(DATA):
= = = = =

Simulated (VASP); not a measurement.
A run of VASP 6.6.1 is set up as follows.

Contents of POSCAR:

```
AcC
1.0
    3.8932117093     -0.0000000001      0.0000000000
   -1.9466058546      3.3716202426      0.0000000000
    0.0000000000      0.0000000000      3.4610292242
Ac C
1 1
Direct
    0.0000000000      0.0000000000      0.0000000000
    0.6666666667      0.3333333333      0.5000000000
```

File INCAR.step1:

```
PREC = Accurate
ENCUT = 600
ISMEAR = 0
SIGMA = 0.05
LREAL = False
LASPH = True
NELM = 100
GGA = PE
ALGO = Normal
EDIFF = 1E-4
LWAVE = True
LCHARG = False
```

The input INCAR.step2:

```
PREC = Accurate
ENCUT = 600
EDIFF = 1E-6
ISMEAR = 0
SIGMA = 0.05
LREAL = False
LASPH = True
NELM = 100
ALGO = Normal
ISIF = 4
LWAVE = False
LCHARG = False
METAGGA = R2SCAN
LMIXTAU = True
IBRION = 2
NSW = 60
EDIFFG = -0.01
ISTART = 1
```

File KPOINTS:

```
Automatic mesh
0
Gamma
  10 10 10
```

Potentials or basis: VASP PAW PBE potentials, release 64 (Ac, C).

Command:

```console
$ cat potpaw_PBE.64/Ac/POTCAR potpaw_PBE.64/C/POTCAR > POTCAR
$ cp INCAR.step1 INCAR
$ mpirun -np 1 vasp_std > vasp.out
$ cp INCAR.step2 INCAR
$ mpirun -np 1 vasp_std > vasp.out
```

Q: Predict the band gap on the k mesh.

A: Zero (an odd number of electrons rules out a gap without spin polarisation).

= = = = =

(ACTIVITY):
All of the data needs to be repeated exactly.

(WRITTEN ANSWER):
Simulated (VASP); not a measurement.
A run of VASP 6.6.1 is set up as follows.

Contents of POSCAR:

```
AcC
1.0
    3.8932117093     -0.0000000001      0.0000000000
   -1.9466058546      3.3716202426      0.0000000000
    0.0000000000      0.0000000000      3.4610292242
Ac C
1 1
Direct
    0.0000000000      0.0000000000      0.0000000000
    0.6666666667      0.3333333333      0.5000000000
```

File INCAR.step1:

```
PREC = Accurate
ENCUT = 600
ISMEAR = 0
SIGMA = 0.05
LREAL = False
LASPH = True
NELM = 100
GGA = PE
ALGO = Normal
EDIFF = 1E-4
LWAVE = True
LCHARG = False
```

The input INCAR.step2:

```
PREC = Accurate
ENCUT = 600
EDIFF = 1E-6
ISMEAR = 0
SIGMA = 0.05
LREAL = False
LASPH = True
NELM = 100
ALGO = Normal
ISIF = 4
LWAVE = False
LCHARG = False
METAGGA = R2SCAN
LMIXTAU = True
IBRION = 2
NSW = 60
EDIFFG = -0.01
ISTART = 1
```

File KPOINTS:

```
Automatic mesh
0
Gamma
  10 10 10
```

Potentials or basis: VASP PAW PBE potentials, release 64 (Ac, C).

Command:

```console
$ cat potpaw_PBE.64/Ac/POTCAR potpaw_PBE.64/C/POTCAR > POTCAR
$ cp INCAR.step1 INCAR
$ mpirun -np 1 vasp_std > vasp.out
$ cp INCAR.step2 INCAR
$ mpirun -np 1 vasp_std > vasp.out
```

Q: Predict the band gap on the k mesh.

A: Zero (an odd number of electrons rules out a gap without spin polarisation).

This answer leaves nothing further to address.